EXERCISE DATA ▸
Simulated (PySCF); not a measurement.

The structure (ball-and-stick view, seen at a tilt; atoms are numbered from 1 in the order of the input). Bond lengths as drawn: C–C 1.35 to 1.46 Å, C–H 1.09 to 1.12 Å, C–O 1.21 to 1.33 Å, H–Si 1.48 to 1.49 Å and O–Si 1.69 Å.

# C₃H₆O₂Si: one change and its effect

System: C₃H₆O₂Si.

REQUIRED ACTION ▸
Quote each line above in full, word for word.

RESULT ▸
Simulated (PySCF); not a measurement.

The structure (ball-and-stick view, seen at a tilt; atoms are numbered from 1 in the order of the input). Bond lengths as drawn: C–C 1.35 to 1.46 Å, C–H 1.09 to 1.12 Å, C–O 1.21 to 1.33 Å, H–Si 1.48 to 1.49 Å and O–Si 1.69 Å.

# C₃H₆O₂Si: one change and its effect

System: C₃H₆O₂Si.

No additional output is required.